**WORK ITEM**. Set down each entry again exactly as written.

**PROVIDED INFORMATION**.
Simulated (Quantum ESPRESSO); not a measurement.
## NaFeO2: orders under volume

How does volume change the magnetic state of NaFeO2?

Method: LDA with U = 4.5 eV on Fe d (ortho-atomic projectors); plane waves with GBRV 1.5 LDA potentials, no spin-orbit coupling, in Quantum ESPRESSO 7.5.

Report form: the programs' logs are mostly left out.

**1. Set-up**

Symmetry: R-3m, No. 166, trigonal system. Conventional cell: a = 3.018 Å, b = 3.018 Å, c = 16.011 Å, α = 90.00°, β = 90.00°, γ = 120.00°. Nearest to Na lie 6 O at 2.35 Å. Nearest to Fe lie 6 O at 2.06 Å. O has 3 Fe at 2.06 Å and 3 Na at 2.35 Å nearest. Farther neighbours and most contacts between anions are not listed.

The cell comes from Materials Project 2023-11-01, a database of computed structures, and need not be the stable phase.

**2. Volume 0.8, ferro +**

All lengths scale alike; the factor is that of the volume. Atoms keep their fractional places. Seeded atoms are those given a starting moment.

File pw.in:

**RESULT**.
Simulated (Quantum ESPRESSO); not a measurement.
## NaFeO2: orders under volume

How does volume change the magnetic state of NaFeO2?

Method: LDA with U = 4.5 eV on Fe d (ortho-atomic projectors); plane waves with GBRV 1.5 LDA potentials, no spin-orbit coupling, in Quantum ESPRESSO 7.5.

Report form: the programs' logs are mostly left out.

**1. Set-up**

Symmetry: R-3m, No. 166, trigonal system. Conventional cell: a = 3.018 Å, b = 3.018 Å, c = 16.011 Å, α = 90.00°, β = 90.00°, γ = 120.00°. Nearest to Na lie 6 O at 2.35 Å. Nearest to Fe lie 6 O at 2.06 Å. O has 3 Fe at 2.06 Å and 3 Na at 2.35 Å nearest. Farther neighbours and most contacts between anions are not listed.

The cell comes from Materials Project 2023-11-01, a database of computed structures, and need not be the stable phase.

**2. Volume 0.8, ferro +**

All lengths scale alike; the factor is that of the volume. Atoms keep their fractional places. Seeded atoms are those given a starting moment.

File pw.in:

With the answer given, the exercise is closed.